◆ Data for review ◆
------
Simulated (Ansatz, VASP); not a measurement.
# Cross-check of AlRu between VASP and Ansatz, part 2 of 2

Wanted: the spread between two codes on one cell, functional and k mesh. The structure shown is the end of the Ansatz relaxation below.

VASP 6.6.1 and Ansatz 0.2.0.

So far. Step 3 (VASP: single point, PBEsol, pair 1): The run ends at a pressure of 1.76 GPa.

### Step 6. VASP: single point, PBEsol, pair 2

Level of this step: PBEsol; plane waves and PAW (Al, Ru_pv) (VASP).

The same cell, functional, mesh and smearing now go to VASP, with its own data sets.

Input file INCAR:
------

Exact copies of all the entries above are required.

Simulated (Ansatz, VASP); not a measurement.
# Cross-check of AlRu between VASP and Ansatz, part 2 of 2

Wanted: the spread between two codes on one cell, functional and k mesh. The structure shown is the end of the Ansatz relaxation below.

VASP 6.6.1 and Ansatz 0.2.0.

So far. Step 3 (VASP: single point, PBEsol, pair 1): The run ends at a pressure of 1.76 GPa.

### Step 6. VASP: single point, PBEsol, pair 2

Level of this step: PBEsol; plane waves and PAW (Al, Ru_pv) (VASP).

The same cell, functional, mesh and smearing now go to VASP, with its own data sets.

Input file INCAR:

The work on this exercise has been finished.